» **WORK ITEM**
Start at the line in the entries below that contains "Answer. The circled", stop at the line that contains "Of C2 and H6, which is nearer the viewer?", and output exactly the lines in that span, both ends included.

» **RECORD SET**
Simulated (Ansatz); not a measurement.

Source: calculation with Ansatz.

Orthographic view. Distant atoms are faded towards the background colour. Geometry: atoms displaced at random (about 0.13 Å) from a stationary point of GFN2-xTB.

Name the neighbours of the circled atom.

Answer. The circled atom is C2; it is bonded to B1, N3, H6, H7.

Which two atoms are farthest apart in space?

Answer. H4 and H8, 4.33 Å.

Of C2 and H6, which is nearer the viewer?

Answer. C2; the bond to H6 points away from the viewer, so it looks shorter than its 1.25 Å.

» **RESPONSE AREA**
Answer. The circled atom is C2; it is bonded to B1, N3, H6, H7.

Which two atoms are farthest apart in space?

Answer. H4 and H8, 4.33 Å.

Of C2 and H6, which is nearer the viewer?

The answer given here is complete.